▶ [Work instruction] Each record needs to be echoed exactly; can you do that?

▶ [The data]
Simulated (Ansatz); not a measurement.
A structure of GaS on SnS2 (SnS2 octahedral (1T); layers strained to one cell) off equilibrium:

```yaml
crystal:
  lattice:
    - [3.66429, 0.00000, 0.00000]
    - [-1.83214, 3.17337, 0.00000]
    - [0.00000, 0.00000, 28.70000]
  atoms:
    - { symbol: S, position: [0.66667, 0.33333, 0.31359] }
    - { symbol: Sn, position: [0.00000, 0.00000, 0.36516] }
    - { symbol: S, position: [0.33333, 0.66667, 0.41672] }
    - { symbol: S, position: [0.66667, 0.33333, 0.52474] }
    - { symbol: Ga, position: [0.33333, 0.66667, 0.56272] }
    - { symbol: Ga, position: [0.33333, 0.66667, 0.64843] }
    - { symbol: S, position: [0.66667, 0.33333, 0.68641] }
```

▶ [Exercise output]
Simulated (Ansatz); not a measurement.
A structure of GaS on SnS2 (SnS2 octahedral (1T); layers strained to one cell) off equilibrium:

```yaml
crystal:
  lattice:
    - [3.66429, 0.00000, 0.00000]
    - [-1.83214, 3.17337, 0.00000]
    - [0.00000, 0.00000, 28.70000]
  atoms:
    - { symbol: S, position: [0.66667, 0.33333, 0.31359] }
    - { symbol: Sn, position: [0.00000, 0.00000, 0.36516] }
    - { symbol: S, position: [0.33333, 0.66667, 0.41672] }
    - { symbol: S, position: [0.66667, 0.33333, 0.52474] }
    - { symbol: Ga, position: [0.33333, 0.66667, 0.56272] }
    - { symbol: Ga, position: [0.33333, 0.66667, 0.64843] }
    - { symbol: S, position: [0.66667, 0.33333, 0.68641] }
```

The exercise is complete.